> Excerpted records:
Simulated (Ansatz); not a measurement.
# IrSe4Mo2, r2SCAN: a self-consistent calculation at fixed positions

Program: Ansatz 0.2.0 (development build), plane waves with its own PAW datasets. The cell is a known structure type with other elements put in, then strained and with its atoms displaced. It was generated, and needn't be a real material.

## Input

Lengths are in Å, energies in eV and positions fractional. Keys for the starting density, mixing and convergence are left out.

> Assigned task:
All of the material must appear again, exactly as given.

> Exercise output:
Simulated (Ansatz); not a measurement.
# IrSe4Mo2, r2SCAN: a self-consistent calculation at fixed positions

Program: Ansatz 0.2.0 (development build), plane waves with its own PAW datasets. The cell is a known structure type with other elements put in, then strained and with its atoms displaced. It was generated, and needn't be a real material.

## Input

Lengths are in Å, energies in eV and positions fractional. Keys for the starting density, mixing and convergence are left out.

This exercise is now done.